◆ **DATA PROVIDED**:
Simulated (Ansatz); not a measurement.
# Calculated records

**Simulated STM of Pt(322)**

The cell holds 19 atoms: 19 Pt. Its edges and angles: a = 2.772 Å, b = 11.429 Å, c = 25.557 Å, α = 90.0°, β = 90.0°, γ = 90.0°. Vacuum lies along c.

◆ **WORK ORDER**: The answer must be the full listing, returned exactly as given.

◆ **WRITTEN REPLY**:
Simulated (Ansatz); not a measurement.
# Calculated records

**Simulated STM of Pt(322)**

The cell holds 19 atoms: 19 Pt. Its edges and angles: a = 2.772 Å, b = 11.429 Å, c = 25.557 Å, α = 90.0°, β = 90.0°, γ = 90.0°. Vacuum lies along c.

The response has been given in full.